** Opening LISTED ENTRIES block **

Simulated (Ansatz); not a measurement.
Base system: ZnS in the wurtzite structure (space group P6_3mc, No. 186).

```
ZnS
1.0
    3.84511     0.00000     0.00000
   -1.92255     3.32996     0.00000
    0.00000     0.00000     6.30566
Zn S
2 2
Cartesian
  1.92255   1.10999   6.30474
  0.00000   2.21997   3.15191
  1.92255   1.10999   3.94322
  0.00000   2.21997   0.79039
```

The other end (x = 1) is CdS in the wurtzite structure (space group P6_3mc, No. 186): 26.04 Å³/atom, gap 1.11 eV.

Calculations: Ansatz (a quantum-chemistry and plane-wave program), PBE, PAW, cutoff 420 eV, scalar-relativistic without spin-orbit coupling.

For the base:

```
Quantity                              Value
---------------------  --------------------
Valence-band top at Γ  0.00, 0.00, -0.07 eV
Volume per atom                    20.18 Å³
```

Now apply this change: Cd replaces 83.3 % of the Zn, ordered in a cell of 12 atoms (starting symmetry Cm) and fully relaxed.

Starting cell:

** Closing LISTED ENTRIES block **

• _EXERCISE_
Transcribe each record exactly. Leave nothing out.

• _ANSWER SECTION_
Simulated (Ansatz); not a measurement.
Base system: ZnS in the wurtzite structure (space group P6_3mc, No. 186).

```
ZnS
1.0
    3.84511     0.00000     0.00000
   -1.92255     3.32996     0.00000
    0.00000     0.00000     6.30566
Zn S
2 2
Cartesian
  1.92255   1.10999   6.30474
  0.00000   2.21997   3.15191
  1.92255   1.10999   3.94322
  0.00000   2.21997   0.79039
```

The other end (x = 1) is CdS in the wurtzite structure (space group P6_3mc, No. 186): 26.04 Å³/atom, gap 1.11 eV.

Calculations: Ansatz (a quantum-chemistry and plane-wave program), PBE, PAW, cutoff 420 eV, scalar-relativistic without spin-orbit coupling.

For the base:

```
Quantity                              Value
---------------------  --------------------
Valence-band top at Γ  0.00, 0.00, -0.07 eV
Volume per atom                    20.18 Å³
```

Now apply this change: Cd replaces 83.3 % of the Zn, ordered in a cell of 12 atoms (starting symmetry Cm) and fully relaxed.

Starting cell:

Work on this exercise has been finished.